» INFORMATION SUPPLIED
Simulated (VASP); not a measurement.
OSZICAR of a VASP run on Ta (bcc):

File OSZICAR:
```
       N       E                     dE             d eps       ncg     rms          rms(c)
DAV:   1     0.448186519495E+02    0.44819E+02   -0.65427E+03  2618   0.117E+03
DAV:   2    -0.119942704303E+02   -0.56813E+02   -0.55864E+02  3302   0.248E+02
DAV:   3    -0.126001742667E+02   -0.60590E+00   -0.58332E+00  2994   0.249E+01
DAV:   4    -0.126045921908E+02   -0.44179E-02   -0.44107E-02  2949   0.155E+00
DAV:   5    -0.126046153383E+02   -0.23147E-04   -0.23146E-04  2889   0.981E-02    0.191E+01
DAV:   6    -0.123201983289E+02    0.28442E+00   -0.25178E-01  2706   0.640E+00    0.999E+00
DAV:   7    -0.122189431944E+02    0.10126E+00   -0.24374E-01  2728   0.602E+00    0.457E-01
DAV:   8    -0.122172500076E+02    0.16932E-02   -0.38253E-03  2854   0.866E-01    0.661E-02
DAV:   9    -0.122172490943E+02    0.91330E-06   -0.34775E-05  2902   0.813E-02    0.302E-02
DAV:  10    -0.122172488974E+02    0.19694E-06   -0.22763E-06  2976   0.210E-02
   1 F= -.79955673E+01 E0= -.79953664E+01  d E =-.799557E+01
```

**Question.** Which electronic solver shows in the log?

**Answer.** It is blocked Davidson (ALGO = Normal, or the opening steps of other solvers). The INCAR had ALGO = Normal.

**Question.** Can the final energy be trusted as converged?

» WORK ORDER
Would you transcribe the entries above exactly as they appear?

» EXERCISE ANSWER
Simulated (VASP); not a measurement.
OSZICAR of a VASP run on Ta (bcc):

File OSZICAR:
```
       N       E                     dE             d eps       ncg     rms          rms(c)
DAV:   1     0.448186519495E+02    0.44819E+02   -0.65427E+03  2618   0.117E+03
DAV:   2    -0.119942704303E+02   -0.56813E+02   -0.55864E+02  3302   0.248E+02
DAV:   3    -0.126001742667E+02   -0.60590E+00   -0.58332E+00  2994   0.249E+01
DAV:   4    -0.126045921908E+02   -0.44179E-02   -0.44107E-02  2949   0.155E+00
DAV:   5    -0.126046153383E+02   -0.23147E-04   -0.23146E-04  2889   0.981E-02    0.191E+01
DAV:   6    -0.123201983289E+02    0.28442E+00   -0.25178E-01  2706   0.640E+00    0.999E+00
DAV:   7    -0.122189431944E+02    0.10126E+00   -0.24374E-01  2728   0.602E+00    0.457E-01
DAV:   8    -0.122172500076E+02    0.16932E-02   -0.38253E-03  2854   0.866E-01    0.661E-02
DAV:   9    -0.122172490943E+02    0.91330E-06   -0.34775E-05  2902   0.813E-02    0.302E-02
DAV:  10    -0.122172488974E+02    0.19694E-06   -0.22763E-06  2976   0.210E-02
   1 F= -.79955673E+01 E0= -.79953664E+01  d E =-.799557E+01
```

**Question.** Which electronic solver shows in the log?

**Answer.** It is blocked Davidson (ALGO = Normal, or the opening steps of other solvers). The INCAR had ALGO = Normal.

**Question.** Can the final energy be trusted as converged?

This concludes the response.